......
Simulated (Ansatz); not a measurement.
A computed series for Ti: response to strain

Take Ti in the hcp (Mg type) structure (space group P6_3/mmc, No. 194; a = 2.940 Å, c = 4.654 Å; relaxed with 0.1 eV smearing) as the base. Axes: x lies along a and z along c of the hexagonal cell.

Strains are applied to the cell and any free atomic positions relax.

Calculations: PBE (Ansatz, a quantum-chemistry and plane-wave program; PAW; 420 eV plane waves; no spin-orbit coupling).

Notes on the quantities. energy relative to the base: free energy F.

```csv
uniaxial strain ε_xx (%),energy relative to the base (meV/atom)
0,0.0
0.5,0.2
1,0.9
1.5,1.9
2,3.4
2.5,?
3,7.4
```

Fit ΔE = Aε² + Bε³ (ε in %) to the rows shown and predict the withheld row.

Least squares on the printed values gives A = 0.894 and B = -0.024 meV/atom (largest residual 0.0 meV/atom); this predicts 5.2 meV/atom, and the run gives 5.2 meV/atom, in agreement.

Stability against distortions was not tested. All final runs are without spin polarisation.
......

Copy all the data. Match it exactly.

Simulated (Ansatz); not a measurement.
A computed series for Ti: response to strain

Take Ti in the hcp (Mg type) structure (space group P6_3/mmc, No. 194; a = 2.940 Å, c = 4.654 Å; relaxed with 0.1 eV smearing) as the base. Axes: x lies along a and z along c of the hexagonal cell.

Strains are applied to the cell and any free atomic positions relax.

Calculations: PBE (Ansatz, a quantum-chemistry and plane-wave program; PAW; 420 eV plane waves; no spin-orbit coupling).

Notes on the quantities. energy relative to the base: free energy F.

```csv
uniaxial strain ε_xx (%),energy relative to the base (meV/atom)
0,0.0
0.5,0.2
1,0.9
1.5,1.9
2,3.4
2.5,?
3,7.4
```

Fit ΔE = Aε² + Bε³ (ε in %) to the rows shown and predict the withheld row.

Least squares on the printed values gives A = 0.894 and B = -0.024 meV/atom (largest residual 0.0 meV/atom); this predicts 5.2 meV/atom, and the run gives 5.2 meV/atom, in agreement.

Stability against distortions was not tested. All final runs are without spin polarisation.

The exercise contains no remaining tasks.